Assigned task: Only those lines running from the start of the listing below through the line that holds "## HgF2: stress against strain" are to be written out, exactly and in full.

_ _ _ _ _ _ _
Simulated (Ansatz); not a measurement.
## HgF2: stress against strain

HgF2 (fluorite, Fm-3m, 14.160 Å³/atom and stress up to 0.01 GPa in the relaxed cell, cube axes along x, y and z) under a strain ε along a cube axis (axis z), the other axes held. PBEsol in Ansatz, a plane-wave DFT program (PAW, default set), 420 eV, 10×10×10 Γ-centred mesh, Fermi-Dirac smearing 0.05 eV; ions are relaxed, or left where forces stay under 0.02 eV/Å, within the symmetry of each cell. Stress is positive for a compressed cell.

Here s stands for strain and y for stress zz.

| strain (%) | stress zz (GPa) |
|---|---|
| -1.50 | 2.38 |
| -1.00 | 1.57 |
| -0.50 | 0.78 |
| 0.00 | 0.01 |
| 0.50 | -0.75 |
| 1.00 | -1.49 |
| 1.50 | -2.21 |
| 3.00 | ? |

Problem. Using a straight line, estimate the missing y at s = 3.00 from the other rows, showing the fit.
_ _ _ _ _ _ _

Problem solution:
Simulated (Ansatz); not a measurement.
## HgF2: stress against strain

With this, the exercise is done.